[Start of section]

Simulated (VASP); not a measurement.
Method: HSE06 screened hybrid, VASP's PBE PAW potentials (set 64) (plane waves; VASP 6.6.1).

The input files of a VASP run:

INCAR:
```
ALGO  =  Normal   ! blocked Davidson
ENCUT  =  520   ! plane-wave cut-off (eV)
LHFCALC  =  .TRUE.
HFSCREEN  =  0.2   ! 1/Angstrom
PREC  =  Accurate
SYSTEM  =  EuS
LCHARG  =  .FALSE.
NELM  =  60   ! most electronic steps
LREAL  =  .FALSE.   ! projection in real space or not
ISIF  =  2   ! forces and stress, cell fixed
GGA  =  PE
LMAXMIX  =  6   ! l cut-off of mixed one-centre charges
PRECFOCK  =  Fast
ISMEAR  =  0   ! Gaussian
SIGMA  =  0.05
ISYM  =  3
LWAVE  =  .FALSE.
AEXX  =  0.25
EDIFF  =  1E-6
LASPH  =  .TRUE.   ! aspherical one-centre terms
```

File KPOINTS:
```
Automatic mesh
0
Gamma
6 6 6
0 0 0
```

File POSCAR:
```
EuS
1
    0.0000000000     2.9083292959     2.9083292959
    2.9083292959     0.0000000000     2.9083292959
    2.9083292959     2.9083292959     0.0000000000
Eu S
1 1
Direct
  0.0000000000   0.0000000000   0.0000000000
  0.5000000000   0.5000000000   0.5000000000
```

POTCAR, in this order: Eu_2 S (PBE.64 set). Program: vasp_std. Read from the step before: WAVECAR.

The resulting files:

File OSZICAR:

[End of section]

> _Requirement_
Print each entry exactly as it appears above.

> _Expected answer_
Simulated (VASP); not a measurement.
Method: HSE06 screened hybrid, VASP's PBE PAW potentials (set 64) (plane waves; VASP 6.6.1).

The input files of a VASP run:

INCAR:
```
ALGO  =  Normal   ! blocked Davidson
ENCUT  =  520   ! plane-wave cut-off (eV)
LHFCALC  =  .TRUE.
HFSCREEN  =  0.2   ! 1/Angstrom
PREC  =  Accurate
SYSTEM  =  EuS
LCHARG  =  .FALSE.
NELM  =  60   ! most electronic steps
LREAL  =  .FALSE.   ! projection in real space or not
ISIF  =  2   ! forces and stress, cell fixed
GGA  =  PE
LMAXMIX  =  6   ! l cut-off of mixed one-centre charges
PRECFOCK  =  Fast
ISMEAR  =  0   ! Gaussian
SIGMA  =  0.05
ISYM  =  3
LWAVE  =  .FALSE.
AEXX  =  0.25
EDIFF  =  1E-6
LASPH  =  .TRUE.   ! aspherical one-centre terms
```

File KPOINTS:
```
Automatic mesh
0
Gamma
6 6 6
0 0 0
```

File POSCAR:
```
EuS
1
    0.0000000000     2.9083292959     2.9083292959
    2.9083292959     0.0000000000     2.9083292959
    2.9083292959     2.9083292959     0.0000000000
Eu S
1 1
Direct
  0.0000000000   0.0000000000   0.0000000000
  0.5000000000   0.5000000000   0.5000000000
```

POTCAR, in this order: Eu_2 S (PBE.64 set). Program: vasp_std. Read from the step before: WAVECAR.

The resulting files:

File OSZICAR:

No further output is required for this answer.